Work task: The line containing "Ansatz 0.2.0 |" marks the end: restate word for word every line from the first line of the entries below through that one.

Data to examine:
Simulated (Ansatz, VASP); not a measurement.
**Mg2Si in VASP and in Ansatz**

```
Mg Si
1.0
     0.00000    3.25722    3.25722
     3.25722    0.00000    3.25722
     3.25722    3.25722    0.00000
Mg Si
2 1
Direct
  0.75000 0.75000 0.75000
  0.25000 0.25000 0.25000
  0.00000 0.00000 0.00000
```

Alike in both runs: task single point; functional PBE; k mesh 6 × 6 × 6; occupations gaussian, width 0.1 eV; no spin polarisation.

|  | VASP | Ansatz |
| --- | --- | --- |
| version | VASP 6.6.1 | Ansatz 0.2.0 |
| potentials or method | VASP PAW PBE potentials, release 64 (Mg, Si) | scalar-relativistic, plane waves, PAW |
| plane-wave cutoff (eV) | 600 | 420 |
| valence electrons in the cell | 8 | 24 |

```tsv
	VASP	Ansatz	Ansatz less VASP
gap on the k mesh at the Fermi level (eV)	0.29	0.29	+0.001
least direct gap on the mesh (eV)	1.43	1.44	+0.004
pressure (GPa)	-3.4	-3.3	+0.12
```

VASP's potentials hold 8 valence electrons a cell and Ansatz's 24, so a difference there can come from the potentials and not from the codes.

Task response:
Simulated (Ansatz, VASP); not a measurement.
**Mg2Si in VASP and in Ansatz**

```
Mg Si
1.0
     0.00000    3.25722    3.25722
     3.25722    0.00000    3.25722
     3.25722    3.25722    0.00000
Mg Si
2 1
Direct
  0.75000 0.75000 0.75000
  0.25000 0.25000 0.25000
  0.00000 0.00000 0.00000
```

Alike in both runs: task single point; functional PBE; k mesh 6 × 6 × 6; occupations gaussian, width 0.1 eV; no spin polarisation.

|  | VASP | Ansatz |
| --- | --- | --- |
| version | VASP 6.6.1 | Ansatz 0.2.0 |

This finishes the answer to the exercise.